ASSIGNMENT
Please write out the listing beneath this sentence exactly, from its first line to the line with "Answer: From row", and stop there.

EXTRACTED DATA
• • •
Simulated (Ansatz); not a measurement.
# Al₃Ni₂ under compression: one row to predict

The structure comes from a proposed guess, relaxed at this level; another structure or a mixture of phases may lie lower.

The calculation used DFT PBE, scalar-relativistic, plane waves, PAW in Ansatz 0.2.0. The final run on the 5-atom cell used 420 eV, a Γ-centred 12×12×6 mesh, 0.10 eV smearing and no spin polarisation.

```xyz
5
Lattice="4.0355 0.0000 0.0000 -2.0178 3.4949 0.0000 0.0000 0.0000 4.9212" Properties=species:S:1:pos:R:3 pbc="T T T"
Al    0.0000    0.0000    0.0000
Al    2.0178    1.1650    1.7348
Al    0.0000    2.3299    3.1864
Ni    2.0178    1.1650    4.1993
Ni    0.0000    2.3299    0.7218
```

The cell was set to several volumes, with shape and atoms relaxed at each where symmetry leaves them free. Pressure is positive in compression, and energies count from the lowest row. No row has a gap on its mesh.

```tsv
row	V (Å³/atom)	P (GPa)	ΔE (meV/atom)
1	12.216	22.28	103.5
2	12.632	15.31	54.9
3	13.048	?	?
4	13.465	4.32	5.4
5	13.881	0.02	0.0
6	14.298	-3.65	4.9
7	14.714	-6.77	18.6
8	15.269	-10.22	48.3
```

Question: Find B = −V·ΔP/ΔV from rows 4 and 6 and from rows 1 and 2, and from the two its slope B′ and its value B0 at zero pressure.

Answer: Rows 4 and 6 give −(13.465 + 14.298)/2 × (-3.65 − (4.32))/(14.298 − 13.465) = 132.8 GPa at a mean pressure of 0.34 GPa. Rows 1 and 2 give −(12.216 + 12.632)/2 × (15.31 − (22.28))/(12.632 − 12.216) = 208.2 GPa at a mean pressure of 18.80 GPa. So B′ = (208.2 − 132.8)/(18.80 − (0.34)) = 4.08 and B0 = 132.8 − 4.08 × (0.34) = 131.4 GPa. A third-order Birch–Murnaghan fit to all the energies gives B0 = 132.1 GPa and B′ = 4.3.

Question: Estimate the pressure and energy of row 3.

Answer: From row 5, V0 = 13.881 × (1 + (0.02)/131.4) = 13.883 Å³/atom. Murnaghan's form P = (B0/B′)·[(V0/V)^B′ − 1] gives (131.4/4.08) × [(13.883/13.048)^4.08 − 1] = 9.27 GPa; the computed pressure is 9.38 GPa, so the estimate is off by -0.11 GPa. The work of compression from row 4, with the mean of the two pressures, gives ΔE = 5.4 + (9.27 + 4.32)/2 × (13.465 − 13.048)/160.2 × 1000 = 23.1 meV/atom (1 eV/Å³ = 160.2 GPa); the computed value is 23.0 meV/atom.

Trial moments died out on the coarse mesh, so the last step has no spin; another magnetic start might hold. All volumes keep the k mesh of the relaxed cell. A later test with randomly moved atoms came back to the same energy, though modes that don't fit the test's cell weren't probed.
• • •

RESPONSE
Simulated (Ansatz); not a measurement.
# Al₃Ni₂ under compression: one row to predict

The structure comes from a proposed guess, relaxed at this level; another structure or a mixture of phases may lie lower.

The calculation used DFT PBE, scalar-relativistic, plane waves, PAW in Ansatz 0.2.0. The final run on the 5-atom cell used 420 eV, a Γ-centred 12×12×6 mesh, 0.10 eV smearing and no spin polarisation.

```xyz
5
Lattice="4.0355 0.0000 0.0000 -2.0178 3.4949 0.0000 0.0000 0.0000 4.9212" Properties=species:S:1:pos:R:3 pbc="T T T"
Al    0.0000    0.0000    0.0000
Al    2.0178    1.1650    1.7348
Al    0.0000    2.3299    3.1864
Ni    2.0178    1.1650    4.1993
Ni    0.0000    2.3299    0.7218
```

The cell was set to several volumes, with shape and atoms relaxed at each where symmetry leaves them free. Pressure is positive in compression, and energies count from the lowest row. No row has a gap on its mesh.

```tsv
row	V (Å³/atom)	P (GPa)	ΔE (meV/atom)
1	12.216	22.28	103.5
2	12.632	15.31	54.9
3	13.048	?	?
4	13.465	4.32	5.4
5	13.881	0.02	0.0
6	14.298	-3.65	4.9
7	14.714	-6.77	18.6
8	15.269	-10.22	48.3
```

Question: Find B = −V·ΔP/ΔV from rows 4 and 6 and from rows 1 and 2, and from the two its slope B′ and its value B0 at zero pressure.

Answer: Rows 4 and 6 give −(13.465 + 14.298)/2 × (-3.65 − (4.32))/(14.298 − 13.465) = 132.8 GPa at a mean pressure of 0.34 GPa. Rows 1 and 2 give −(12.216 + 12.632)/2 × (15.31 − (22.28))/(12.632 − 12.216) = 208.2 GPa at a mean pressure of 18.80 GPa. So B′ = (208.2 − 132.8)/(18.80 − (0.34)) = 4.08 and B0 = 132.8 − 4.08 × (0.34) = 131.4 GPa. A third-order Birch–Murnaghan fit to all the energies gives B0 = 132.1 GPa and B′ = 4.3.

Question: Estimate the pressure and energy of row 3.

Answer: From row 5, V0 = 13.881 × (1 + (0.02)/131.4) = 13.883 Å³/atom. Murnaghan's form P = (B0/B′)·[(V0/V)^B′ − 1] gives (131.4/4.08) × [(13.883/13.048)^4.08 − 1] = 9.27 GPa; the computed pressure is 9.38 GPa, so the estimate is off by -0.11 GPa. The work of compression from row 4, with the mean of the two pressures, gives ΔE = 5.4 + (9.27 + 4.32)/2 × (13.465 − 13.048)/160.2 × 1000 = 23.1 meV/atom (1 eV/Å³ = 160.2 GPa); the computed value is 23.0 meV/atom.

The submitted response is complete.